▶ [Work order]:
From the first line to the last, give the data again exactly.

━━ Data extract
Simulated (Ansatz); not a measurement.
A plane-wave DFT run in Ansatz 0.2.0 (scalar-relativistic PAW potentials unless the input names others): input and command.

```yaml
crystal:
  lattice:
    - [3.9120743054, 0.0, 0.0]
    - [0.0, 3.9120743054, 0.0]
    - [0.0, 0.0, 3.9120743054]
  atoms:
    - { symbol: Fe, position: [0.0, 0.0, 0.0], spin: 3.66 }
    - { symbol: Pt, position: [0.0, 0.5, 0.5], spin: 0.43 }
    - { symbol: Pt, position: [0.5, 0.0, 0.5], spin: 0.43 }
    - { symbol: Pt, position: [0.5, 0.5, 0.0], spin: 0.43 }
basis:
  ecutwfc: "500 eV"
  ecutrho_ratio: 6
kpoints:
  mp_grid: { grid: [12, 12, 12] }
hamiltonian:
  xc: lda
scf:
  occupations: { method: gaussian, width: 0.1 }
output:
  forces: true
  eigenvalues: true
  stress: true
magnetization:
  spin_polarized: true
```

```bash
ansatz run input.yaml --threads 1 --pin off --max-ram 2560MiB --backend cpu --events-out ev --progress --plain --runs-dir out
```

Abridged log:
━━━━

▶ [Reply]:
Simulated (Ansatz); not a measurement.
A plane-wave DFT run in Ansatz 0.2.0 (scalar-relativistic PAW potentials unless the input names others): input and command.

```yaml
crystal:
  lattice:
    - [3.9120743054, 0.0, 0.0]
    - [0.0, 3.9120743054, 0.0]
    - [0.0, 0.0, 3.9120743054]
  atoms:
    - { symbol: Fe, position: [0.0, 0.0, 0.0], spin: 3.66 }
    - { symbol: Pt, position: [0.0, 0.5, 0.5], spin: 0.43 }
    - { symbol: Pt, position: [0.5, 0.0, 0.5], spin: 0.43 }
    - { symbol: Pt, position: [0.5, 0.5, 0.0], spin: 0.43 }
basis:
  ecutwfc: "500 eV"
  ecutrho_ratio: 6
kpoints:
  mp_grid: { grid: [12, 12, 12] }
hamiltonian:
  xc: lda
scf:
  occupations: { method: gaussian, width: 0.1 }
output:
  forces: true
  eigenvalues: true
  stress: true
magnetization:
  spin_polarized: true
```

```bash
ansatz run input.yaml --threads 1 --pin off --max-ram 2560MiB --backend cpu --events-out ev --progress --plain --runs-dir out
```

Abridged log:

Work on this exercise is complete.